Dataset content:
= = = = =
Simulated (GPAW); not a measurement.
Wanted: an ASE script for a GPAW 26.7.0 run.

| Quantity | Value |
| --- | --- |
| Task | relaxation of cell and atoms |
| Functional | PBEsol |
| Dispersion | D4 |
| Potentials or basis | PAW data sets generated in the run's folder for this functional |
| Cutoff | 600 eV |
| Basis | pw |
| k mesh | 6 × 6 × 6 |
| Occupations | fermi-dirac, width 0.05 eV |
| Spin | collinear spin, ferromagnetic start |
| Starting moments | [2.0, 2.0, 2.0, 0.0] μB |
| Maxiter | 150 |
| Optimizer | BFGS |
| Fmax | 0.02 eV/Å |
= = = = =

A reply that repeats all the data exactly is required.

Response:
Simulated (GPAW); not a measurement.
Wanted: an ASE script for a GPAW 26.7.0 run.

| Quantity | Value |
| --- | --- |
| Task | relaxation of cell and atoms |
| Functional | PBEsol |
| Dispersion | D4 |
| Potentials or basis | PAW data sets generated in the run's folder for this functional |
| Cutoff | 600 eV |
| Basis | pw |
| k mesh | 6 × 6 × 6 |
| Occupations | fermi-dirac, width 0.05 eV |
| Spin | collinear spin, ferromagnetic start |
| Starting moments | [2.0, 2.0, 2.0, 0.0] μB |
| Maxiter | 150 |
| Optimizer | BFGS |
| Fmax | 0.02 eV/Å |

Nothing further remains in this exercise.